───── Extracted information
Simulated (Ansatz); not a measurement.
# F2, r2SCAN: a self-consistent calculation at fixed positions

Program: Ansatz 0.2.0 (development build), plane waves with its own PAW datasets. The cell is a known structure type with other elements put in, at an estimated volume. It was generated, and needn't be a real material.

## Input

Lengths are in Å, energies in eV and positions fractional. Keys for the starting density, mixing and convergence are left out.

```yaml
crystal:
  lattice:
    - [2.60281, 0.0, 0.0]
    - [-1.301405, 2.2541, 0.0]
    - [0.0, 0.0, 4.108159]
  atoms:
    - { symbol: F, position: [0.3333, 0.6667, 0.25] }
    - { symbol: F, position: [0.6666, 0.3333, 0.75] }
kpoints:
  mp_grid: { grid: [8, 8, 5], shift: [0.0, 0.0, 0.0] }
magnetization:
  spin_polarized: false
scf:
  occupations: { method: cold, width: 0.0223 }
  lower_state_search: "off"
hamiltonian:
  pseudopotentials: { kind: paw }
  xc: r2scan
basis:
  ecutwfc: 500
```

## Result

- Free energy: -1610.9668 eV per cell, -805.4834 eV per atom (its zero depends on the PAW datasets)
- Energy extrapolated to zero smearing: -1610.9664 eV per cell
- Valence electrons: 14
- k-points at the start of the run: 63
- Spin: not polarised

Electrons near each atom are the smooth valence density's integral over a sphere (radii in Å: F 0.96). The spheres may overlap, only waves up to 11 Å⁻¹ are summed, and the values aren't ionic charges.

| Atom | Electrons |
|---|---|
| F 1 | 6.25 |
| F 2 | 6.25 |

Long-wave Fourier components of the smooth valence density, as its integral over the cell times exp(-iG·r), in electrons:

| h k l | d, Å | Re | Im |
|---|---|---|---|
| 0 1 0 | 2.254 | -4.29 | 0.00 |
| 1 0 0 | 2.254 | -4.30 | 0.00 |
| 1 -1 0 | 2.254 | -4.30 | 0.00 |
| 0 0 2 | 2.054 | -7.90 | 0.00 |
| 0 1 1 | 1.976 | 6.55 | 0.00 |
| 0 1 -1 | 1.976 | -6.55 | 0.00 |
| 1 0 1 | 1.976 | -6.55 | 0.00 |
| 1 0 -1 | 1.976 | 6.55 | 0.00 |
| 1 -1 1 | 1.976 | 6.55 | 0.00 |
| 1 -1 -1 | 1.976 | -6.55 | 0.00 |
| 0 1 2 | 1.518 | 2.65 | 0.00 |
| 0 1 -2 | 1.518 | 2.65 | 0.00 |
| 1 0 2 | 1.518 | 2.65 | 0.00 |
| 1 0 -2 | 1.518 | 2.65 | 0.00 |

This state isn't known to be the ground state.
──────────

=== Requirement ===
Exact reproduction is required. Give the lines of the data from its first line through the line containing "F 2 | 6.25 |", and no others.

=== Answer space ===
Simulated (Ansatz); not a measurement.
# F2, r2SCAN: a self-consistent calculation at fixed positions

Program: Ansatz 0.2.0 (development build), plane waves with its own PAW datasets. The cell is a known structure type with other elements put in, at an estimated volume. It was generated, and needn't be a real material.

## Input

Lengths are in Å, energies in eV and positions fractional. Keys for the starting density, mixing and convergence are left out.

```yaml
crystal:
  lattice:
    - [2.60281, 0.0, 0.0]
    - [-1.301405, 2.2541, 0.0]
    - [0.0, 0.0, 4.108159]
  atoms:
    - { symbol: F, position: [0.3333, 0.6667, 0.25] }
    - { symbol: F, position: [0.6666, 0.3333, 0.75] }
kpoints:
  mp_grid: { grid: [8, 8, 5], shift: [0.0, 0.0, 0.0] }
magnetization:
  spin_polarized: false
scf:
  occupations: { method: cold, width: 0.0223 }
  lower_state_search: "off"
hamiltonian:
  pseudopotentials: { kind: paw }
  xc: r2scan
basis:
  ecutwfc: 500
```

## Result

- Free energy: -1610.9668 eV per cell, -805.4834 eV per atom (its zero depends on the PAW datasets)
- Energy extrapolated to zero smearing: -1610.9664 eV per cell
- Valence electrons: 14
- k-points at the start of the run: 63
- Spin: not polarised

Electrons near each atom are the smooth valence density's integral over a sphere (radii in Å: F 0.96). The spheres may overlap, only waves up to 11 Å⁻¹ are summed, and the values aren't ionic charges.

| Atom | Electrons |
|---|---|
| F 1 | 6.25 |
| F 2 | 6.25 |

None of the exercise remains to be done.